EXERCISE | Within the entries below, the lines from the one with "Base settings: basis.ecutwfc" through the one with "0.907 | 0.26 |" are to be set down exactly, both ends kept.

+--

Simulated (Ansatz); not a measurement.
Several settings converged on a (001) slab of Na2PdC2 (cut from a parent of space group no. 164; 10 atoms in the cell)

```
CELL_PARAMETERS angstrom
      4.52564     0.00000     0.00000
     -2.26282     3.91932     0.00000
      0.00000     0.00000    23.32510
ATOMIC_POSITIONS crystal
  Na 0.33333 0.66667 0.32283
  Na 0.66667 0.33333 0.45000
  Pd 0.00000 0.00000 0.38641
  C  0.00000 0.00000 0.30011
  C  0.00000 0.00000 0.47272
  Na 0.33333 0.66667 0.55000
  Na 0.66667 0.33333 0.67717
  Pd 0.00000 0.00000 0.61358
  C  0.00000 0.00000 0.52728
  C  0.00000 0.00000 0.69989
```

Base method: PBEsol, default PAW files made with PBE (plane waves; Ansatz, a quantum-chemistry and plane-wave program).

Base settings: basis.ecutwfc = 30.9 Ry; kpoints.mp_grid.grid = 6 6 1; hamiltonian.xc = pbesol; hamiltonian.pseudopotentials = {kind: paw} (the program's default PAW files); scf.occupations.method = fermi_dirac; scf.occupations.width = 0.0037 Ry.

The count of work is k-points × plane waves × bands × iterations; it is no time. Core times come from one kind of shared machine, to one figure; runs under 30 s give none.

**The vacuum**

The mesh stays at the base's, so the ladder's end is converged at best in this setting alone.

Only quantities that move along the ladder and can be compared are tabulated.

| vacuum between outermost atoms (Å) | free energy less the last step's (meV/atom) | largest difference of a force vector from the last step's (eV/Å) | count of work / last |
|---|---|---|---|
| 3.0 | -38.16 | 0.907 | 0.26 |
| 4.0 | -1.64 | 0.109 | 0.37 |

+--

ANSWER SPACE |
Base settings: basis.ecutwfc = 30.9 Ry; kpoints.mp_grid.grid = 6 6 1; hamiltonian.xc = pbesol; hamiltonian.pseudopotentials = {kind: paw} (the program's default PAW files); scf.occupations.method = fermi_dirac; scf.occupations.width = 0.0037 Ry.

The count of work is k-points × plane waves × bands × iterations; it is no time. Core times come from one kind of shared machine, to one figure; runs under 30 s give none.

**The vacuum**

The mesh stays at the base's, so the ladder's end is converged at best in this setting alone.

Only quantities that move along the ladder and can be compared are tabulated.

| vacuum between outermost atoms (Å) | free energy less the last step's (meV/atom) | largest difference of a force vector from the last step's (eV/Å) | count of work / last |
|---|---|---|---|
| 3.0 | -38.16 | 0.907 | 0.26 |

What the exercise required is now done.